WORK INSTRUCTION: Write down exactly the lines of the records below, beginning with the first and ending with the line that includes "# ⁶³Cu fingerprints of the forms of Li3CuF4".

EXCERPTED RECORDS:
============

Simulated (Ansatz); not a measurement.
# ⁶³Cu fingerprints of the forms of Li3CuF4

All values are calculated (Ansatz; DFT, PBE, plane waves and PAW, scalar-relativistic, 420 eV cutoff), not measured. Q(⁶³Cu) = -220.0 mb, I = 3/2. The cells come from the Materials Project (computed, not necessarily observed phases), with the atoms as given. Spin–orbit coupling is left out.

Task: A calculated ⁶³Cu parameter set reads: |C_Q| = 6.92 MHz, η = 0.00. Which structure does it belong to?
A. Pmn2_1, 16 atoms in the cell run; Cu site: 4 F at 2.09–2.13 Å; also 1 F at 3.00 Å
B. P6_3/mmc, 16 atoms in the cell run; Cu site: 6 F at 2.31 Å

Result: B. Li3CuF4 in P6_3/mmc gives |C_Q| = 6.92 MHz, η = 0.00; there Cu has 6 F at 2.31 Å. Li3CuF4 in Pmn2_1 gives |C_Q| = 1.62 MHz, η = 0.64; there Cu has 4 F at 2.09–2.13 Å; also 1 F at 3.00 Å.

============

RESPONSE BOX:
Simulated (Ansatz); not a measurement.
# ⁶³Cu fingerprints of the forms of Li3CuF4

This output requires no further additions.